BEGIN
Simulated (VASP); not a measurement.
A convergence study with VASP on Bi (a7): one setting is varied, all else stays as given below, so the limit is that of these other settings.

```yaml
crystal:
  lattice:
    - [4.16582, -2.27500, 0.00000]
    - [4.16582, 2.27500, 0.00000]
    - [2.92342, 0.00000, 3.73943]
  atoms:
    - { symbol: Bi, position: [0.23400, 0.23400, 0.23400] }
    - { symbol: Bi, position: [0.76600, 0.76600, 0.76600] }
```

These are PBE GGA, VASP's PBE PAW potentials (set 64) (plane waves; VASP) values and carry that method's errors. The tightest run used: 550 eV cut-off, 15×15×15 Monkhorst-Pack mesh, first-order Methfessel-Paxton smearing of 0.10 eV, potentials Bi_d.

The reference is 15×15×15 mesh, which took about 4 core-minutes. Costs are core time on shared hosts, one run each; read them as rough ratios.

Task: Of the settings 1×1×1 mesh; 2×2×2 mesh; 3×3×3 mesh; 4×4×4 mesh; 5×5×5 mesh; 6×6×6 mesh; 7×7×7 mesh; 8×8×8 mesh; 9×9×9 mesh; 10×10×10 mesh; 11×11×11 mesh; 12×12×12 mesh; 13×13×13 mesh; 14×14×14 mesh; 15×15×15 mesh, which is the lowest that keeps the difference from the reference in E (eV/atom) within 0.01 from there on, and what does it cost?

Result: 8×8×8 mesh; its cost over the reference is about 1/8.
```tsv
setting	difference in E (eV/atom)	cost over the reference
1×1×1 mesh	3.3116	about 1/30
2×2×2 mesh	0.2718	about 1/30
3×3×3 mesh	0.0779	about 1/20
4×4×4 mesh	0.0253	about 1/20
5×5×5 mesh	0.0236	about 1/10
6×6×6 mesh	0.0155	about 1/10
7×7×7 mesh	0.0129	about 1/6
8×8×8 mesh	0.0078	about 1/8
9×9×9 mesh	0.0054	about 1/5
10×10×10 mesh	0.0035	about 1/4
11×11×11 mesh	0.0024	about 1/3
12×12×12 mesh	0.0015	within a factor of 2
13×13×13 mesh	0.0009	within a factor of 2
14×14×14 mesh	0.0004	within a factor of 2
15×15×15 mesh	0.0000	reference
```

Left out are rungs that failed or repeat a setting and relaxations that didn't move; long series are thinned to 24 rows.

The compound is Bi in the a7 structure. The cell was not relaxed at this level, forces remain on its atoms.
END

Only the lines from the beginning of the material through the line with "The reference is 15×15×15" should appear in the answer, each copied exactly.

→ **SOLUTION**:
Simulated (VASP); not a measurement.
A convergence study with VASP on Bi (a7): one setting is varied, all else stays as given below, so the limit is that of these other settings.

```yaml
crystal:
  lattice:
    - [4.16582, -2.27500, 0.00000]
    - [4.16582, 2.27500, 0.00000]
    - [2.92342, 0.00000, 3.73943]
  atoms:
    - { symbol: Bi, position: [0.23400, 0.23400, 0.23400] }
    - { symbol: Bi, position: [0.76600, 0.76600, 0.76600] }
```

These are PBE GGA, VASP's PBE PAW potentials (set 64) (plane waves; VASP) values and carry that method's errors. The tightest run used: 550 eV cut-off, 15×15×15 Monkhorst-Pack mesh, first-order Methfessel-Paxton smearing of 0.10 eV, potentials Bi_d.

The reference is 15×15×15 mesh, which took about 4 core-minutes. Costs are core time on shared hosts, one run each; read them as rough ratios.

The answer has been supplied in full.